* _Work order_:
Output everything in the listing exactly.

* _Information shown_:
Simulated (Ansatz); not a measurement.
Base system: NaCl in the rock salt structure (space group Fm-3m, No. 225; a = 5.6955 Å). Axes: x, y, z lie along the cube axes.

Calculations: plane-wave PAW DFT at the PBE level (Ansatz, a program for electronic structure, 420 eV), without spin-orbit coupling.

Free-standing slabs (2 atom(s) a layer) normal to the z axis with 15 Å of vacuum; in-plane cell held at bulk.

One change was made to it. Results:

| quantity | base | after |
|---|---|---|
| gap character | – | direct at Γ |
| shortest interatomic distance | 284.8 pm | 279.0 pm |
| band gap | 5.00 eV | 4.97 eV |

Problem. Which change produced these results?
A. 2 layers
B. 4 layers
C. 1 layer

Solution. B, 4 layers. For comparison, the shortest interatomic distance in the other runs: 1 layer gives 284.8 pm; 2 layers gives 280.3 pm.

* _Task result_:
Simulated (Ansatz); not a measurement.
Base system: NaCl in the rock salt structure (space group Fm-3m, No. 225; a = 5.6955 Å). Axes: x, y, z lie along the cube axes.

Calculations: plane-wave PAW DFT at the PBE level (Ansatz, a program for electronic structure, 420 eV), without spin-orbit coupling.

Free-standing slabs (2 atom(s) a layer) normal to the z axis with 15 Å of vacuum; in-plane cell held at bulk.

One change was made to it. Results:

| quantity | base | after |
|---|---|---|
| gap character | – | direct at Γ |
| shortest interatomic distance | 284.8 pm | 279.0 pm |
| band gap | 5.00 eV | 4.97 eV |

Problem. Which change produced these results?
A. 2 layers
B. 4 layers
C. 1 layer

Solution. B, 4 layers. For comparison, the shortest interatomic distance in the other runs: 1 layer gives 284.8 pm; 2 layers gives 280.3 pm.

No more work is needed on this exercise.